───── Dataset entries ─────
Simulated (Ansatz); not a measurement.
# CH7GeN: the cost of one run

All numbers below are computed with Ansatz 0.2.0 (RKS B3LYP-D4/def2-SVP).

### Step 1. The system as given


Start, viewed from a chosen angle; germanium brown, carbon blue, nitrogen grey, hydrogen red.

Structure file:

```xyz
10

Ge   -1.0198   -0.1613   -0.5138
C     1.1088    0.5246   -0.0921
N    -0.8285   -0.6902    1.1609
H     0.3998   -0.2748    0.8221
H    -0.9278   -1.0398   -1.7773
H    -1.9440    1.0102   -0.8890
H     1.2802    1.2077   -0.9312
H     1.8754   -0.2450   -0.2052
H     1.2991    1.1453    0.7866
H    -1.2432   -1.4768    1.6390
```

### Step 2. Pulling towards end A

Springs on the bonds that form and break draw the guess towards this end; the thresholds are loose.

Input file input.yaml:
─────

Copy the data above exactly. Every line must be included.

## Answer section
Simulated (Ansatz); not a measurement.
# CH7GeN: the cost of one run

All numbers below are computed with Ansatz 0.2.0 (RKS B3LYP-D4/def2-SVP).

### Step 1. The system as given


Start, viewed from a chosen angle; germanium brown, carbon blue, nitrogen grey, hydrogen red.

Structure file:

```xyz
10

Ge   -1.0198   -0.1613   -0.5138
C     1.1088    0.5246   -0.0921
N    -0.8285   -0.6902    1.1609
H     0.3998   -0.2748    0.8221
H    -0.9278   -1.0398   -1.7773
H    -1.9440    1.0102   -0.8890
H     1.2802    1.2077   -0.9312
H     1.8754   -0.2450   -0.2052
H     1.2991    1.1453    0.7866
H    -1.2432   -1.4768    1.6390
```

### Step 2. Pulling towards end A

Springs on the bonds that form and break draw the guess towards this end; the thresholds are loose.

Input file input.yaml:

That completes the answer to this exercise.